Reproduce every entry exactly as written.

+===+

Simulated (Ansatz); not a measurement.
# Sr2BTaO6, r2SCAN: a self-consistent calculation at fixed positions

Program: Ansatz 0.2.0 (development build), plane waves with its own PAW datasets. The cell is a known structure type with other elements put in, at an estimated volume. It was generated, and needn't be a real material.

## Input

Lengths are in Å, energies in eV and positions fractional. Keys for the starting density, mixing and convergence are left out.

+===+

• [EXPECTED ANSWER]
Simulated (Ansatz); not a measurement.
# Sr2BTaO6, r2SCAN: a self-consistent calculation at fixed positions

Program: Ansatz 0.2.0 (development build), plane waves with its own PAW datasets. The cell is a known structure type with other elements put in, at an estimated volume. It was generated, and needn't be a real material.

## Input

Lengths are in Å, energies in eV and positions fractional. Keys for the starting density, mixing and convergence are left out.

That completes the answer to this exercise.